■ **EXERCISE**
Repeat the listing below exactly.

+ + + +

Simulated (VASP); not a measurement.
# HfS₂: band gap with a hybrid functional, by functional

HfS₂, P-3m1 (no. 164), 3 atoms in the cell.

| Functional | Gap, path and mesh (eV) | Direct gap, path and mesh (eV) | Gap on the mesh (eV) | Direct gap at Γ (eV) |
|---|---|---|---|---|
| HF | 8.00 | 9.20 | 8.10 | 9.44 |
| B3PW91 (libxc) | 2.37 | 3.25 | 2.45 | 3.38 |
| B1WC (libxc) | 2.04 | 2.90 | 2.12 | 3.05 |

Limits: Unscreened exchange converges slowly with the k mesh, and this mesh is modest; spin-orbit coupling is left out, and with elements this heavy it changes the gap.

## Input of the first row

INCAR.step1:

+ + + +

■ **YOUR RESPONSE**
Simulated (VASP); not a measurement.
# HfS₂: band gap with a hybrid functional, by functional

HfS₂, P-3m1 (no. 164), 3 atoms in the cell.

| Functional | Gap, path and mesh (eV) | Direct gap, path and mesh (eV) | Gap on the mesh (eV) | Direct gap at Γ (eV) |
|---|---|---|---|---|
| HF | 8.00 | 9.20 | 8.10 | 9.44 |
| B3PW91 (libxc) | 2.37 | 3.25 | 2.45 | 3.38 |
| B1WC (libxc) | 2.04 | 2.90 | 2.12 | 3.05 |

Limits: Unscreened exchange converges slowly with the k mesh, and this mesh is modest; spin-orbit coupling is left out, and with elements this heavy it changes the gap.

## Input of the first row

INCAR.step1:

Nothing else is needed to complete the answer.